*Requirement*
Can you restate the lines of the entries below, word for word, from the first one through the line that includes "Lengths are in"?

# # # # # # #
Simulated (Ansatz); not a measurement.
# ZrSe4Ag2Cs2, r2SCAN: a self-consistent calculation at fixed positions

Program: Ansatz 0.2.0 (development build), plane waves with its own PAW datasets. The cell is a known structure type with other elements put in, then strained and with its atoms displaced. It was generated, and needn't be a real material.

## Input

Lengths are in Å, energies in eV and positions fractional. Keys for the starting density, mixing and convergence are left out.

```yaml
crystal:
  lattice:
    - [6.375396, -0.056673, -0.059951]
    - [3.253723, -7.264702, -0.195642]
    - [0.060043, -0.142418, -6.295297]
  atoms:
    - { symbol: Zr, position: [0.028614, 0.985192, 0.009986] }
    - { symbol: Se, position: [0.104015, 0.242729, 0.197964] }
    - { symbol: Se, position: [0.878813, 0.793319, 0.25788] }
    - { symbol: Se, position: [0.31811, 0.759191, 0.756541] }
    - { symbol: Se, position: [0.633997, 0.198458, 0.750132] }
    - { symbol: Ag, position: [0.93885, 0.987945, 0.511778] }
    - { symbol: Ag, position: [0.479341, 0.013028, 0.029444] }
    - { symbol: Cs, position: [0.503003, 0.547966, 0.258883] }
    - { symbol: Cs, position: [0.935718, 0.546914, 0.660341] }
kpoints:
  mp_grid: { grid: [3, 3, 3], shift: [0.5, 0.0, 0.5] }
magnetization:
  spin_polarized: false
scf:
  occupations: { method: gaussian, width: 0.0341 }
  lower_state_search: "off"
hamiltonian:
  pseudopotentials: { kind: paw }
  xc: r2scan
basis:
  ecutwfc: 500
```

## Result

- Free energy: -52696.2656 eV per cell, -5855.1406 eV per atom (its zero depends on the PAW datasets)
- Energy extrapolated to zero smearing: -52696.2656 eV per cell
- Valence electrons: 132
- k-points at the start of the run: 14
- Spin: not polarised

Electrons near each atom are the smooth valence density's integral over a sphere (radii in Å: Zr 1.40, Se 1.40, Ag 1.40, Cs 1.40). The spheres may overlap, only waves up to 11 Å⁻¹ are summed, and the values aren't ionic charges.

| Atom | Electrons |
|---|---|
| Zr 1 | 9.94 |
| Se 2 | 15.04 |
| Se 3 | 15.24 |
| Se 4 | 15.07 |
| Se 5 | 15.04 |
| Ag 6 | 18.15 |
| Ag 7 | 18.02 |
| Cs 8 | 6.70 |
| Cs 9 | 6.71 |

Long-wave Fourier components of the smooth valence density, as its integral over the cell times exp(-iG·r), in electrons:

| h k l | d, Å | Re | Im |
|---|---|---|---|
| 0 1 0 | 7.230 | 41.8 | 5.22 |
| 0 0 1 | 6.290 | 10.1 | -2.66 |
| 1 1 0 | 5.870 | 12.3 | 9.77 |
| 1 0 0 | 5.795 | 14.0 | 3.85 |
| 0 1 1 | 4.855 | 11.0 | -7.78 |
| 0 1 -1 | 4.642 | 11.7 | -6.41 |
# # # # # # #

*Exercise output*
Simulated (Ansatz); not a measurement.
# ZrSe4Ag2Cs2, r2SCAN: a self-consistent calculation at fixed positions

Program: Ansatz 0.2.0 (development build), plane waves with its own PAW datasets. The cell is a known structure type with other elements put in, then strained and with its atoms displaced. It was generated, and needn't be a real material.

## Input

Lengths are in Å, energies in eV and positions fractional. Keys for the starting density, mixing and convergence are left out.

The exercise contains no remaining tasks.